■ **DATA EXCERPTS**
'''
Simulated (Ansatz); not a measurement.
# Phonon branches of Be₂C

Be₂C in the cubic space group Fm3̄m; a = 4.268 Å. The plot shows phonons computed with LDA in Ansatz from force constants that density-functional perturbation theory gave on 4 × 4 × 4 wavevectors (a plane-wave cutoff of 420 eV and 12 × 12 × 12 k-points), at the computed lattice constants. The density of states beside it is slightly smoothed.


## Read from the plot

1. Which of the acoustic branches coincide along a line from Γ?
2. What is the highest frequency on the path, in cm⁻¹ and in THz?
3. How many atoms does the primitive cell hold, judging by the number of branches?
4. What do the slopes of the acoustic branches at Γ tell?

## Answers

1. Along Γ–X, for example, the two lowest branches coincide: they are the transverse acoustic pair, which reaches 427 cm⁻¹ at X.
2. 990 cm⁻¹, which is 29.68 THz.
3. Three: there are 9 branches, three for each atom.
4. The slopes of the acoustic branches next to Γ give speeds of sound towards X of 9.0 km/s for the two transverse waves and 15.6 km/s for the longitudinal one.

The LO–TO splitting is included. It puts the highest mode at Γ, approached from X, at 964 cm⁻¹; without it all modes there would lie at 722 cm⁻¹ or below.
'''

■ **EXERCISE**
Only the lines from the start of the material through the line containing "3. Three: there" belong in the answer, each copied exactly.

■ **ANSWER SPACE**
Simulated (Ansatz); not a measurement.
# Phonon branches of Be₂C

Be₂C in the cubic space group Fm3̄m; a = 4.268 Å. The plot shows phonons computed with LDA in Ansatz from force constants that density-functional perturbation theory gave on 4 × 4 × 4 wavevectors (a plane-wave cutoff of 420 eV and 12 × 12 × 12 k-points), at the computed lattice constants. The density of states beside it is slightly smoothed.


## Read from the plot

1. Which of the acoustic branches coincide along a line from Γ?
2. What is the highest frequency on the path, in cm⁻¹ and in THz?
3. How many atoms does the primitive cell hold, judging by the number of branches?
4. What do the slopes of the acoustic branches at Γ tell?

## Answers

1. Along Γ–X, for example, the two lowest branches coincide: they are the transverse acoustic pair, which reaches 427 cm⁻¹ at X.
2. 990 cm⁻¹, which is 29.68 THz.
3. Three: there are 9 branches, three for each atom.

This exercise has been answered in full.